--- Requirement ---
Restate the entries below word for word, omitting nothing.

--- Input data ---
- Opening Delimiter -
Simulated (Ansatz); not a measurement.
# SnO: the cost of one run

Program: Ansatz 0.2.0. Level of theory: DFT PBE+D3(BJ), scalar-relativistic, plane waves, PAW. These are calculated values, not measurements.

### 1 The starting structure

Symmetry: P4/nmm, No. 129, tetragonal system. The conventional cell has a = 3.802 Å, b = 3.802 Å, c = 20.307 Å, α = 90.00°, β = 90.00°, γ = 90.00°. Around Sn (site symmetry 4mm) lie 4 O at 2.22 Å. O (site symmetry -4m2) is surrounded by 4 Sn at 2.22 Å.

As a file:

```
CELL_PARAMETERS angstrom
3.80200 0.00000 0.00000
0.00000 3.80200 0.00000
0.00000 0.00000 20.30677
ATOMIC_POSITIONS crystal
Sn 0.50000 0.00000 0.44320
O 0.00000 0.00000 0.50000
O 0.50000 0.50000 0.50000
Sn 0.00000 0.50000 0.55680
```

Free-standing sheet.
- Closing Delimiter -

--- Task response ---
Simulated (Ansatz); not a measurement.
# SnO: the cost of one run

Program: Ansatz 0.2.0. Level of theory: DFT PBE+D3(BJ), scalar-relativistic, plane waves, PAW. These are calculated values, not measurements.

### 1 The starting structure

Symmetry: P4/nmm, No. 129, tetragonal system. The conventional cell has a = 3.802 Å, b = 3.802 Å, c = 20.307 Å, α = 90.00°, β = 90.00°, γ = 90.00°. Around Sn (site symmetry 4mm) lie 4 O at 2.22 Å. O (site symmetry -4m2) is surrounded by 4 Sn at 2.22 Å.

As a file:

```
CELL_PARAMETERS angstrom
3.80200 0.00000 0.00000
0.00000 3.80200 0.00000
0.00000 0.00000 20.30677
ATOMIC_POSITIONS crystal
Sn 0.50000 0.00000 0.44320
O 0.00000 0.00000 0.50000
O 0.50000 0.50000 0.50000
Sn 0.00000 0.50000 0.55680
```

Free-standing sheet.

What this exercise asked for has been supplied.